Reproduce only what lies between the first line of the material below and the line containing "The run: geometry", with both of those lines included and every line kept exact.

> **Extracted material**
*** Begin section ***
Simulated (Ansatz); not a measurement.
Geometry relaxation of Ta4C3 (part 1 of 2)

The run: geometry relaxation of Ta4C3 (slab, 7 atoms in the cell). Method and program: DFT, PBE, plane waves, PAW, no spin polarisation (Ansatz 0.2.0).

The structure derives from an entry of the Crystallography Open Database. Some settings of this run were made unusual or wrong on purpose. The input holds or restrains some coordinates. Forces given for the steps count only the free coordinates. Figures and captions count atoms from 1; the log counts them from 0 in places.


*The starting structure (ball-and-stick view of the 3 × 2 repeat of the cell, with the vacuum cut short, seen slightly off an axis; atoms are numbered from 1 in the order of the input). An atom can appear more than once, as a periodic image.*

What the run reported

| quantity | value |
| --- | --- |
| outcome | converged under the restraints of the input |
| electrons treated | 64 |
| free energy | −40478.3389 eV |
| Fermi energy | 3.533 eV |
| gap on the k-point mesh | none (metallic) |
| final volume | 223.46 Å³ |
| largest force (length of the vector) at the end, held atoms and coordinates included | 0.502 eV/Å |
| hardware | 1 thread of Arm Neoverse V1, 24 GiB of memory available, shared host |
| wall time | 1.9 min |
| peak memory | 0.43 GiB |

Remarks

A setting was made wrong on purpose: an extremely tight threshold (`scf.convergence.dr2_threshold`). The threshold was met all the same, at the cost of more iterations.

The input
*** End section ***

> **Reply**
Simulated (Ansatz); not a measurement.
Geometry relaxation of Ta4C3 (part 1 of 2)

The run: geometry relaxation of Ta4C3 (slab, 7 atoms in the cell). Method and program: DFT, PBE, plane waves, PAW, no spin polarisation (Ansatz 0.2.0).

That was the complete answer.